*** Begin section ***

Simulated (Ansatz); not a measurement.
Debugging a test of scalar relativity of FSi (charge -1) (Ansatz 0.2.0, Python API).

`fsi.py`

*** End section ***

» **Requirement**: Reproduce the whole listing, exactly.

» **Response**:
Simulated (Ansatz); not a measurement.
Debugging a test of scalar relativity of FSi (charge -1) (Ansatz 0.2.0, Python API).

`fsi.py`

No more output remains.